##### Data section #####

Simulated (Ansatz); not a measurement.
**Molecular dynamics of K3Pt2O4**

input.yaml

#####

Brief: For this exercise, restate every record word for word.

Exercise response:
Simulated (Ansatz); not a measurement.
**Molecular dynamics of K3Pt2O4**

input.yaml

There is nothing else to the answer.